Required action »
Write out each record below, word for word.

--

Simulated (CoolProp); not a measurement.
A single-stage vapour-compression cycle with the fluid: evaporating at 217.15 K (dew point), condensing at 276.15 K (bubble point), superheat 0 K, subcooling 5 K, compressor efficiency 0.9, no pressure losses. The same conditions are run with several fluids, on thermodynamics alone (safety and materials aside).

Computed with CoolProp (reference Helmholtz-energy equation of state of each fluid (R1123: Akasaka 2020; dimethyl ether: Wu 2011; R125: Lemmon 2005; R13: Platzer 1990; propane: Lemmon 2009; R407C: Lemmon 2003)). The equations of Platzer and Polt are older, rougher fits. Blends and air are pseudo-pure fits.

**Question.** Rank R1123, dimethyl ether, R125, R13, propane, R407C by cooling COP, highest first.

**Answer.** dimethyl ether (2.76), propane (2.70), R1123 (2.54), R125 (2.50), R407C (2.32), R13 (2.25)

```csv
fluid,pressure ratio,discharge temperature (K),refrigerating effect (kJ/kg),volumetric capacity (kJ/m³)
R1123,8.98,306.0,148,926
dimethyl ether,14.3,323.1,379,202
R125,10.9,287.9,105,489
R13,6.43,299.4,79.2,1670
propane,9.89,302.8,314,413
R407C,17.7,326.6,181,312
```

--

Expected answer »
Simulated (CoolProp); not a measurement.
A single-stage vapour-compression cycle with the fluid: evaporating at 217.15 K (dew point), condensing at 276.15 K (bubble point), superheat 0 K, subcooling 5 K, compressor efficiency 0.9, no pressure losses. The same conditions are run with several fluids, on thermodynamics alone (safety and materials aside).

Computed with CoolProp (reference Helmholtz-energy equation of state of each fluid (R1123: Akasaka 2020; dimethyl ether: Wu 2011; R125: Lemmon 2005; R13: Platzer 1990; propane: Lemmon 2009; R407C: Lemmon 2003)). The equations of Platzer and Polt are older, rougher fits. Blends and air are pseudo-pure fits.

**Question.** Rank R1123, dimethyl ether, R125, R13, propane, R407C by cooling COP, highest first.

**Answer.** dimethyl ether (2.76), propane (2.70), R1123 (2.54), R125 (2.50), R407C (2.32), R13 (2.25)

```csv
fluid,pressure ratio,discharge temperature (K),refrigerating effect (kJ/kg),volumetric capacity (kJ/m³)
R1123,8.98,306.0,148,926
dimethyl ether,14.3,323.1,379,202
R125,10.9,287.9,105,489
R13,6.43,299.4,79.2,1670
propane,9.89,302.8,314,413
R407C,17.7,326.6,181,312
```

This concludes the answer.